Data listing section start
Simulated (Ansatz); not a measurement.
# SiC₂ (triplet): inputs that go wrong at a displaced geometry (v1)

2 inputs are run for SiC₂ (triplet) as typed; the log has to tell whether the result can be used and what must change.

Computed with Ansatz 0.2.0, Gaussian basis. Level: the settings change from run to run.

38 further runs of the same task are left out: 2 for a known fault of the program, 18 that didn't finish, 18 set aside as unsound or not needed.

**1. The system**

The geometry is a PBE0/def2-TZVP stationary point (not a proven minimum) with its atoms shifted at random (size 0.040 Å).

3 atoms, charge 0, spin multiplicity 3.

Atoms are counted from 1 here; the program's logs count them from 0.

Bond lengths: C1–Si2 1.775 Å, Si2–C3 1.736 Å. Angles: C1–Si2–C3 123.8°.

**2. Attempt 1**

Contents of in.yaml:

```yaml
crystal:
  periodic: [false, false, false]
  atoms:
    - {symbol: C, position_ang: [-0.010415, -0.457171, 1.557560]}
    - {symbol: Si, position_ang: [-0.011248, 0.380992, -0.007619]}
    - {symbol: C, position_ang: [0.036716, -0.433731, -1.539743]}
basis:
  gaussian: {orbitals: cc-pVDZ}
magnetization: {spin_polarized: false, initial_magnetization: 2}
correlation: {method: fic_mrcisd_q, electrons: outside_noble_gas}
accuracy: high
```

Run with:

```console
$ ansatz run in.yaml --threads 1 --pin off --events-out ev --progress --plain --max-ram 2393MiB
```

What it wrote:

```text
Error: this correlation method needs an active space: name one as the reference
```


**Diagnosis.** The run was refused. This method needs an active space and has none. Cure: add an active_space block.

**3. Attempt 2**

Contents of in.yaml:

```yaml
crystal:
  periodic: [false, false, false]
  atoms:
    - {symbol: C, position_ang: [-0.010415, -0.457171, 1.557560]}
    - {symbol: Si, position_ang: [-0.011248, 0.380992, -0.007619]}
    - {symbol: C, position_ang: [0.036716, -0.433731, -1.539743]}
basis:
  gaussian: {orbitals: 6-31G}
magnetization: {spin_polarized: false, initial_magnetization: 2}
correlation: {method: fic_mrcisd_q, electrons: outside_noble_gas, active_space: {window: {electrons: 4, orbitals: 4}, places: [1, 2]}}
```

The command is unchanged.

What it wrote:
Data listing section end

Activity -> Quote the records above from their first line through the line containing "an active_space block.", both ends included.

Answer space ->
Simulated (Ansatz); not a measurement.
# SiC₂ (triplet): inputs that go wrong at a displaced geometry (v1)

2 inputs are run for SiC₂ (triplet) as typed; the log has to tell whether the result can be used and what must change.

Computed with Ansatz 0.2.0, Gaussian basis. Level: the settings change from run to run.

38 further runs of the same task are left out: 2 for a known fault of the program, 18 that didn't finish, 18 set aside as unsound or not needed.

**1. The system**

The geometry is a PBE0/def2-TZVP stationary point (not a proven minimum) with its atoms shifted at random (size 0.040 Å).

3 atoms, charge 0, spin multiplicity 3.

Atoms are counted from 1 here; the program's logs count them from 0.

Bond lengths: C1–Si2 1.775 Å, Si2–C3 1.736 Å. Angles: C1–Si2–C3 123.8°.

**2. Attempt 1**

Contents of in.yaml:

```yaml
crystal:
  periodic: [false, false, false]
  atoms:
    - {symbol: C, position_ang: [-0.010415, -0.457171, 1.557560]}
    - {symbol: Si, position_ang: [-0.011248, 0.380992, -0.007619]}
    - {symbol: C, position_ang: [0.036716, -0.433731, -1.539743]}
basis:
  gaussian: {orbitals: cc-pVDZ}
magnetization: {spin_polarized: false, initial_magnetization: 2}
correlation: {method: fic_mrcisd_q, electrons: outside_noble_gas}
accuracy: high
```

Run with:

```console
$ ansatz run in.yaml --threads 1 --pin off --events-out ev --progress --plain --max-ram 2393MiB
```

What it wrote:

```text
Error: this correlation method needs an active space: name one as the reference
```


**Diagnosis.** The run was refused. This method needs an active space and has none. Cure: add an active_space block.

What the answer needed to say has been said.